> [Task item] Only the lines from the start of the data through the one containing "Space group P4/nmm" belong in your answer; return them exactly.

> [Provided records]
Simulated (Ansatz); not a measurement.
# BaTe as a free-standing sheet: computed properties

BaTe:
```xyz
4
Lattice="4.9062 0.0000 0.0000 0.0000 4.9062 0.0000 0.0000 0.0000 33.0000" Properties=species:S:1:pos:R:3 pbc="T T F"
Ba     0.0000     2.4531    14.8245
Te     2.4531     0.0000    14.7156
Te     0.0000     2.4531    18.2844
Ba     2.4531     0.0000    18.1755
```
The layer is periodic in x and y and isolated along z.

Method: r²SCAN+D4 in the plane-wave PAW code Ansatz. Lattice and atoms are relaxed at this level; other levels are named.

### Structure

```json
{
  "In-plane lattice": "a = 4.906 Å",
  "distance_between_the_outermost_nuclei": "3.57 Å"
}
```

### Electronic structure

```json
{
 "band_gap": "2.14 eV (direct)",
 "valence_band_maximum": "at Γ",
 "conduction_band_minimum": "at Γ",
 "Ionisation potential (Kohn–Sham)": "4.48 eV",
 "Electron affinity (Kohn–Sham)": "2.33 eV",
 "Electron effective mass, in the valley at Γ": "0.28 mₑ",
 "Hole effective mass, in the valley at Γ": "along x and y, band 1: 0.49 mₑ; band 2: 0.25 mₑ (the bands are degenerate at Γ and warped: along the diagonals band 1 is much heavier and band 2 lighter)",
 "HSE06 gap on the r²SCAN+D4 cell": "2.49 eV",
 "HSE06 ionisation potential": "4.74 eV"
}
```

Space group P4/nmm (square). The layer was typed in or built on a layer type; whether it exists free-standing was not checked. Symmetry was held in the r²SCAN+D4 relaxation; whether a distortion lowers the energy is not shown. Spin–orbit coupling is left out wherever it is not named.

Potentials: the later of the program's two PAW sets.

> [Your response]
Simulated (Ansatz); not a measurement.
# BaTe as a free-standing sheet: computed properties

BaTe:
```xyz
4
Lattice="4.9062 0.0000 0.0000 0.0000 4.9062 0.0000 0.0000 0.0000 33.0000" Properties=species:S:1:pos:R:3 pbc="T T F"
Ba     0.0000     2.4531    14.8245
Te     2.4531     0.0000    14.7156
Te     0.0000     2.4531    18.2844
Ba     2.4531     0.0000    18.1755
```
The layer is periodic in x and y and isolated along z.

Method: r²SCAN+D4 in the plane-wave PAW code Ansatz. Lattice and atoms are relaxed at this level; other levels are named.

### Structure

```json
{
  "In-plane lattice": "a = 4.906 Å",
  "distance_between_the_outermost_nuclei": "3.57 Å"
}
```

### Electronic structure

```json
{
 "band_gap": "2.14 eV (direct)",
 "valence_band_maximum": "at Γ",
 "conduction_band_minimum": "at Γ",
 "Ionisation potential (Kohn–Sham)": "4.48 eV",
 "Electron affinity (Kohn–Sham)": "2.33 eV",
 "Electron effective mass, in the valley at Γ": "0.28 mₑ",
 "Hole effective mass, in the valley at Γ": "along x and y, band 1: 0.49 mₑ; band 2: 0.25 mₑ (the bands are degenerate at Γ and warped: along the diagonals band 1 is much heavier and band 2 lighter)",
 "HSE06 gap on the r²SCAN+D4 cell": "2.49 eV",
 "HSE06 ionisation potential": "4.74 eV"
}
```

Space group P4/nmm (square). The layer was typed in or built on a layer type; whether it exists free-standing was not checked. Symmetry was held in the r²SCAN+D4 relaxation; whether a distortion lowers the energy is not shown. Spin–orbit coupling is left out wherever it is not named.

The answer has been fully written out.